Work request:
Here are some records. Copy each one exactly.

Exercise data:
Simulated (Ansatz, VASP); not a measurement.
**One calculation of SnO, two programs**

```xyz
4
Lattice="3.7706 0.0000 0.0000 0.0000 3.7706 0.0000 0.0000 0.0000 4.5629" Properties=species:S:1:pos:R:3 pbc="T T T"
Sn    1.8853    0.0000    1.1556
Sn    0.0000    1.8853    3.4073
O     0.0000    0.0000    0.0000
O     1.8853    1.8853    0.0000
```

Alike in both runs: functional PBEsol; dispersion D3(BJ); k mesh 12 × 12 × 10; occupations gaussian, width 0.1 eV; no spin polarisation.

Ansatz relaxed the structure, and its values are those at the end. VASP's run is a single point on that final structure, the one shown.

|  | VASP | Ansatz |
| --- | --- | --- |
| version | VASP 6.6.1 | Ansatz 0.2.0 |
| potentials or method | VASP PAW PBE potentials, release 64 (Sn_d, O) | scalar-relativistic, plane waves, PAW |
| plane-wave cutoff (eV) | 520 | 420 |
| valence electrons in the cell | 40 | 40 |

Result:
Simulated (Ansatz, VASP); not a measurement.
**One calculation of SnO, two programs**

```xyz
4
Lattice="3.7706 0.0000 0.0000 0.0000 3.7706 0.0000 0.0000 0.0000 4.5629" Properties=species:S:1:pos:R:3 pbc="T T T"
Sn    1.8853    0.0000    1.1556
Sn    0.0000    1.8853    3.4073
O     0.0000    0.0000    0.0000
O     1.8853    1.8853    0.0000
```

Alike in both runs: functional PBEsol; dispersion D3(BJ); k mesh 12 × 12 × 10; occupations gaussian, width 0.1 eV; no spin polarisation.

Ansatz relaxed the structure, and its values are those at the end. VASP's run is a single point on that final structure, the one shown.

|  | VASP | Ansatz |
| --- | --- | --- |
| version | VASP 6.6.1 | Ansatz 0.2.0 |
| potentials or method | VASP PAW PBE potentials, release 64 (Sn_d, O) | scalar-relativistic, plane waves, PAW |
| plane-wave cutoff (eV) | 520 | 420 |
| valence electrons in the cell | 40 | 40 |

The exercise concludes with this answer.